## ASSIGNED TASK
Look at the entries below and restate word for word the lines from the first through the one that has "The ground-state density comes first.".

START MATERIAL SUPPLIED

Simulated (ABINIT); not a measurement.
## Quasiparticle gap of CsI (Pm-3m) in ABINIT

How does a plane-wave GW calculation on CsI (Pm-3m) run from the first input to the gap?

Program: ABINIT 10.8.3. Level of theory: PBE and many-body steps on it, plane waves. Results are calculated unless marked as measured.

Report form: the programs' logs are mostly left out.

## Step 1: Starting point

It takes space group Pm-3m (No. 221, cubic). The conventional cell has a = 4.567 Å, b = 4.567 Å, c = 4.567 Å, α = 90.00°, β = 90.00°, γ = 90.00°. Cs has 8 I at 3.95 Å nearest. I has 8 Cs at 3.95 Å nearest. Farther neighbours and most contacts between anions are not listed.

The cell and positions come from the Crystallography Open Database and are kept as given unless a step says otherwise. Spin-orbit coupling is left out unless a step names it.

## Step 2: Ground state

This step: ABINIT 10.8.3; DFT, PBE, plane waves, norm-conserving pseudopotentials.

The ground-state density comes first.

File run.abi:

END MATERIAL SUPPLIED

## RESPONSE AREA
Simulated (ABINIT); not a measurement.
## Quasiparticle gap of CsI (Pm-3m) in ABINIT

How does a plane-wave GW calculation on CsI (Pm-3m) run from the first input to the gap?

Program: ABINIT 10.8.3. Level of theory: PBE and many-body steps on it, plane waves. Results are calculated unless marked as measured.

Report form: the programs' logs are mostly left out.

## Step 1: Starting point

It takes space group Pm-3m (No. 221, cubic). The conventional cell has a = 4.567 Å, b = 4.567 Å, c = 4.567 Å, α = 90.00°, β = 90.00°, γ = 90.00°. Cs has 8 I at 3.95 Å nearest. I has 8 Cs at 3.95 Å nearest. Farther neighbours and most contacts between anions are not listed.

The cell and positions come from the Crystallography Open Database and are kept as given unless a step says otherwise. Spin-orbit coupling is left out unless a step names it.

## Step 2: Ground state

This step: ABINIT 10.8.3; DFT, PBE, plane waves, norm-conserving pseudopotentials.

The ground-state density comes first.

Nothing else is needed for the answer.